From the line containing "k points by index: 1 = Γ, 2 = L, 3 = X." down to the line containing "(The two width" in the records below, reproduce every line exactly, ends included, and omit all others.

________________
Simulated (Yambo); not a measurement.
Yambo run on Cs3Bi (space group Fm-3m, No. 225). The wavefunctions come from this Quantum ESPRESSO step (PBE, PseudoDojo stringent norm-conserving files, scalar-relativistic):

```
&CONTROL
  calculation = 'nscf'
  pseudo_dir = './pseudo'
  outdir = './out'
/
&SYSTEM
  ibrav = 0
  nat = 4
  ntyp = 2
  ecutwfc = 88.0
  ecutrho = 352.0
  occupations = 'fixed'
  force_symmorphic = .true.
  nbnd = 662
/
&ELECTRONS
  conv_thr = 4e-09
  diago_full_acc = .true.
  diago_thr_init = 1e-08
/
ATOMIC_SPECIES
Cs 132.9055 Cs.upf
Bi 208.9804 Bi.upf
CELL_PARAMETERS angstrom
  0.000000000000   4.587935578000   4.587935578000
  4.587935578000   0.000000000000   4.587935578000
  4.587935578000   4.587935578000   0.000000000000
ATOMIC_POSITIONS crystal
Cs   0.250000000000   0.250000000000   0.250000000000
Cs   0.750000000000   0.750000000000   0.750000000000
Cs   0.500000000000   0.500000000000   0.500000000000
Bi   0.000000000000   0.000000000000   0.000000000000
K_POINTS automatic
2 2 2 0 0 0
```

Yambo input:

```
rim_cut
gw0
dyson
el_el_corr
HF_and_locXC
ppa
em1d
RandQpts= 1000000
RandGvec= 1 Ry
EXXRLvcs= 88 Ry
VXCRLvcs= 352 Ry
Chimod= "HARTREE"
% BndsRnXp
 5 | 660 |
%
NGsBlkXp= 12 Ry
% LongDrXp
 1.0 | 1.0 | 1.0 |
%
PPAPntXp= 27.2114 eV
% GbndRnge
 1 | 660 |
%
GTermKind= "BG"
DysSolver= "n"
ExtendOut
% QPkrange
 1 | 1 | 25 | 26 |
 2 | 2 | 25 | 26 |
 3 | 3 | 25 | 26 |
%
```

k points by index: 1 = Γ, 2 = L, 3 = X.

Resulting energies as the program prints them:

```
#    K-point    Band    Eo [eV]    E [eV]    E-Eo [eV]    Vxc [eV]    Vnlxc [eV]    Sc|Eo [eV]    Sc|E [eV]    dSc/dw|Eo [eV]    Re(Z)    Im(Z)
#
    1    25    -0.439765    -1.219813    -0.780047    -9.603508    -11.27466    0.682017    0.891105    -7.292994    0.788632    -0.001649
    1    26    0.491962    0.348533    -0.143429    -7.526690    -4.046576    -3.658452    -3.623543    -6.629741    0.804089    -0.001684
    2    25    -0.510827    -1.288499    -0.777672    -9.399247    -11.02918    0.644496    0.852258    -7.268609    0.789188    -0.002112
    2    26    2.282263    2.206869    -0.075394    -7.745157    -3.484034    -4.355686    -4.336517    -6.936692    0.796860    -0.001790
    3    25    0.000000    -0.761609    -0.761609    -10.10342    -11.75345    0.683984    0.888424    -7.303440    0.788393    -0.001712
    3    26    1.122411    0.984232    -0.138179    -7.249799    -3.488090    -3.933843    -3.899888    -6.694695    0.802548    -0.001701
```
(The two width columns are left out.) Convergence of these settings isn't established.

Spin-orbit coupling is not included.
________________

PROBLEM SOLUTION:
k points by index: 1 = Γ, 2 = L, 3 = X.

Resulting energies as the program prints them:

```
#    K-point    Band    Eo [eV]    E [eV]    E-Eo [eV]    Vxc [eV]    Vnlxc [eV]    Sc|Eo [eV]    Sc|E [eV]    dSc/dw|Eo [eV]    Re(Z)    Im(Z)
#
    1    25    -0.439765    -1.219813    -0.780047    -9.603508    -11.27466    0.682017    0.891105    -7.292994    0.788632    -0.001649
    1    26    0.491962    0.348533    -0.143429    -7.526690    -4.046576    -3.658452    -3.623543    -6.629741    0.804089    -0.001684
    2    25    -0.510827    -1.288499    -0.777672    -9.399247    -11.02918    0.644496    0.852258    -7.268609    0.789188    -0.002112
    2    26    2.282263    2.206869    -0.075394    -7.745157    -3.484034    -4.355686    -4.336517    -6.936692    0.796860    -0.001790
    3    25    0.000000    -0.761609    -0.761609    -10.10342    -11.75345    0.683984    0.888424    -7.303440    0.788393    -0.001712
    3    26    1.122411    0.984232    -0.138179    -7.249799    -3.488090    -3.933843    -3.899888    -6.694695    0.802548    -0.001701
```
(The two width columns are left out.) Convergence of these settings isn't established.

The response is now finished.